→ **Material shown**
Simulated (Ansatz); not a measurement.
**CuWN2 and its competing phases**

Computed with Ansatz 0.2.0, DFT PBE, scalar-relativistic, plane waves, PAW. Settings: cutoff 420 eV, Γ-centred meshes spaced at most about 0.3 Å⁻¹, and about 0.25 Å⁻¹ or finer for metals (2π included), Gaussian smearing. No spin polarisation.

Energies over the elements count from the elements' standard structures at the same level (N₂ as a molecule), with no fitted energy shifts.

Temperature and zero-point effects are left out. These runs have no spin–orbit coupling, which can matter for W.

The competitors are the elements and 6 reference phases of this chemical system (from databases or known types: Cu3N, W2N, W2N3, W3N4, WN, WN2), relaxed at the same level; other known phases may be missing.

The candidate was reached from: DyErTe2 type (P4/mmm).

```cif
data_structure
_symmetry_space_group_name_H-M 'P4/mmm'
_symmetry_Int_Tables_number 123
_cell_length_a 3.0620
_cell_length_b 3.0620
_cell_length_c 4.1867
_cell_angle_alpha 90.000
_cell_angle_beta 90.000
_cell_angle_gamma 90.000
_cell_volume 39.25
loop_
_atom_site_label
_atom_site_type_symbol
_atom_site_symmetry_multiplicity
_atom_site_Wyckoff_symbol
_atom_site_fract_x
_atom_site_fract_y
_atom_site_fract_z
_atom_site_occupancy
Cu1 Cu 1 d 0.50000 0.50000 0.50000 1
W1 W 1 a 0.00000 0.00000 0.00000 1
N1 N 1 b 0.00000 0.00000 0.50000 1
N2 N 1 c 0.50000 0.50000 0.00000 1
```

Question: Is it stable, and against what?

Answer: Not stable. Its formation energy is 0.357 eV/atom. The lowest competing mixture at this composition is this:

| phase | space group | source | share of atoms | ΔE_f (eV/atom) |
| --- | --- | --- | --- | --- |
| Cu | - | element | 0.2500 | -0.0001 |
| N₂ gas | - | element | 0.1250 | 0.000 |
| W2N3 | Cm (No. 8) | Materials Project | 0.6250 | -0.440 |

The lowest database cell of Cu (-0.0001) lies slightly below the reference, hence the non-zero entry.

→ **Work order**
In the data above, find the line with "ΔE_f (eV/atom) |" and the line with "0.6250 | -0.440 |". Retype both, plus every line between them, exactly.

→ **Task answer**
| phase | space group | source | share of atoms | ΔE_f (eV/atom) |
| --- | --- | --- | --- | --- |
| Cu | - | element | 0.2500 | -0.0001 |
| N₂ gas | - | element | 0.1250 | 0.000 |
| W2N3 | Cm (No. 8) | Materials Project | 0.6250 | -0.440 |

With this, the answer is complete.